* Assignment: Once you have read the listing, output it exactly and completely.

---*---

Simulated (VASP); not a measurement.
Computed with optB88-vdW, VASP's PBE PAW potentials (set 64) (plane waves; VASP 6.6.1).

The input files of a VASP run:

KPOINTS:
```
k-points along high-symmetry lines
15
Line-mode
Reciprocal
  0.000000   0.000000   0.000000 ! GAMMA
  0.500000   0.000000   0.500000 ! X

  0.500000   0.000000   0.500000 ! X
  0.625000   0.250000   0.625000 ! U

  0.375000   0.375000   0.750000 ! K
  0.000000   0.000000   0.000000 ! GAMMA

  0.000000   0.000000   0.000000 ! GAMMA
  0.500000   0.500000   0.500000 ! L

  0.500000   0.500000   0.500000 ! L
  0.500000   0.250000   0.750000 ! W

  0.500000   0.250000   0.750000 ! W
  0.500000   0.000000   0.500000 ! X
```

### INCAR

---*---

* Solution:
Simulated (VASP); not a measurement.
Computed with optB88-vdW, VASP's PBE PAW potentials (set 64) (plane waves; VASP 6.6.1).

The input files of a VASP run:

KPOINTS:
```
k-points along high-symmetry lines
15
Line-mode
Reciprocal
  0.000000   0.000000   0.000000 ! GAMMA
  0.500000   0.000000   0.500000 ! X

  0.500000   0.000000   0.500000 ! X
  0.625000   0.250000   0.625000 ! U

  0.375000   0.375000   0.750000 ! K
  0.000000   0.000000   0.000000 ! GAMMA

  0.000000   0.000000   0.000000 ! GAMMA
  0.500000   0.500000   0.500000 ! L

  0.500000   0.500000   0.500000 ! L
  0.500000   0.250000   0.750000 ! W

  0.500000   0.250000   0.750000 ! W
  0.500000   0.000000   0.500000 ! X
```

### INCAR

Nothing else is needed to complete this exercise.